> **Raw data**:
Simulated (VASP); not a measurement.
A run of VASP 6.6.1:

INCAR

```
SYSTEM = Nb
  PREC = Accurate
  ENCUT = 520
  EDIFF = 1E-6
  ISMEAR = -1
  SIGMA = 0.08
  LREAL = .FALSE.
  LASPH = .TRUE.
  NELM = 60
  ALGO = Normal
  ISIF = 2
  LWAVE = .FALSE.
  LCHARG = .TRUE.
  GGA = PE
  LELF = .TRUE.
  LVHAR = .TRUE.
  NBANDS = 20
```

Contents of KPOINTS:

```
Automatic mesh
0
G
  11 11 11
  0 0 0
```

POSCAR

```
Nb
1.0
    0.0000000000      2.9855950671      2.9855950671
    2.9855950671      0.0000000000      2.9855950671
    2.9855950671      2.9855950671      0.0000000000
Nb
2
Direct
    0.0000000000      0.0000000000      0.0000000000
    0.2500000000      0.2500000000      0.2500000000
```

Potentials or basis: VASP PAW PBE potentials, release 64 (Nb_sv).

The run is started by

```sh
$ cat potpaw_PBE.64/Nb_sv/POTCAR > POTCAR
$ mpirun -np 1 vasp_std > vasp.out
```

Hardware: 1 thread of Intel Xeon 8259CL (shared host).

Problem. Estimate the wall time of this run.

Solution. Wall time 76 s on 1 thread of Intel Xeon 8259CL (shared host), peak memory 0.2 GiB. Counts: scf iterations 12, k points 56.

> **Exercise**: Produce the lines from the top of the listing through the "Problem. Estimate the wall time of this run." line exactly as they appear, with no additional output.

> **Written answer**:
Simulated (VASP); not a measurement.
A run of VASP 6.6.1:

INCAR

```
SYSTEM = Nb
  PREC = Accurate
  ENCUT = 520
  EDIFF = 1E-6
  ISMEAR = -1
  SIGMA = 0.08
  LREAL = .FALSE.
  LASPH = .TRUE.
  NELM = 60
  ALGO = Normal
  ISIF = 2
  LWAVE = .FALSE.
  LCHARG = .TRUE.
  GGA = PE
  LELF = .TRUE.
  LVHAR = .TRUE.
  NBANDS = 20
```

Contents of KPOINTS:

```
Automatic mesh
0
G
  11 11 11
  0 0 0
```

POSCAR

```
Nb
1.0
    0.0000000000      2.9855950671      2.9855950671
    2.9855950671      0.0000000000      2.9855950671
    2.9855950671      2.9855950671      0.0000000000
Nb
2
Direct
    0.0000000000      0.0000000000      0.0000000000
    0.2500000000      0.2500000000      0.2500000000
```

Potentials or basis: VASP PAW PBE potentials, release 64 (Nb_sv).

The run is started by

```sh
$ cat potpaw_PBE.64/Nb_sv/POTCAR > POTCAR
$ mpirun -np 1 vasp_std > vasp.out
```

Hardware: 1 thread of Intel Xeon 8259CL (shared host).

Problem. Estimate the wall time of this run.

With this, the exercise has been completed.